● **Action item**:
Each entry must be restated exactly as it appears.

== Study material ==

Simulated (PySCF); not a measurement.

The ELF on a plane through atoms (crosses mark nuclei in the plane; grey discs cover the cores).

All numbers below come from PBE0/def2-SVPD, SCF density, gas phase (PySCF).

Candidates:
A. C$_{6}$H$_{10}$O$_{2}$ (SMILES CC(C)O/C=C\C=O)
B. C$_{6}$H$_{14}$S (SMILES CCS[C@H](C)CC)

===

● **Worked solution**:
Simulated (PySCF); not a measurement.

The ELF on a plane through atoms (crosses mark nuclei in the plane; grey discs cover the cores).

All numbers below come from PBE0/def2-SVPD, SCF density, gas phase (PySCF).

Candidates:
A. C$_{6}$H$_{10}$O$_{2}$ (SMILES CC(C)O/C=C\C=O)
B. C$_{6}$H$_{14}$S (SMILES CCS[C@H](C)CC)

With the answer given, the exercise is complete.